▶ _ASSIGNMENT_
Stop after the line with "OSZICAR of a"; until then, please copy every line of the records word for word from the first.

▶ _SUPPLIED RECORDS_
##########

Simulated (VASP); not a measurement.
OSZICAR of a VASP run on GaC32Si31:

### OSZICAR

##########

▶ _YOUR RESPONSE_
Simulated (VASP); not a measurement.
OSZICAR of a VASP run on GaC32Si31:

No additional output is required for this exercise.